· · · · · · ·

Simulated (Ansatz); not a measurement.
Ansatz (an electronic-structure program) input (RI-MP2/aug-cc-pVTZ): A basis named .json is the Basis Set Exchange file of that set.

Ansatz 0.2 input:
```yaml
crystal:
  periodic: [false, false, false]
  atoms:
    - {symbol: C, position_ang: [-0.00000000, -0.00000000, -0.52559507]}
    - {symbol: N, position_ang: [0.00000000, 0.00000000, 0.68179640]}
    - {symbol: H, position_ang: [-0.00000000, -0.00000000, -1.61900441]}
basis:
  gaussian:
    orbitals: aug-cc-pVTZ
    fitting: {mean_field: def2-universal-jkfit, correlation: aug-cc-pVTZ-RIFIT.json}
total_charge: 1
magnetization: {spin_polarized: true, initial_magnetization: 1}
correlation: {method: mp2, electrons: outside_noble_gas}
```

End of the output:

· · · · · · ·

#### Work item:
Without altering a single character, write out every record above.

#### Worked solution:
Simulated (Ansatz); not a measurement.
Ansatz (an electronic-structure program) input (RI-MP2/aug-cc-pVTZ): A basis named .json is the Basis Set Exchange file of that set.

Ansatz 0.2 input:
```yaml
crystal:
  periodic: [false, false, false]
  atoms:
    - {symbol: C, position_ang: [-0.00000000, -0.00000000, -0.52559507]}
    - {symbol: N, position_ang: [0.00000000, 0.00000000, 0.68179640]}
    - {symbol: H, position_ang: [-0.00000000, -0.00000000, -1.61900441]}
basis:
  gaussian:
    orbitals: aug-cc-pVTZ
    fitting: {mean_field: def2-universal-jkfit, correlation: aug-cc-pVTZ-RIFIT.json}
total_charge: 1
magnetization: {spin_polarized: true, initial_magnetization: 1}
correlation: {method: mp2, electrons: outside_noble_gas}
```

End of the output:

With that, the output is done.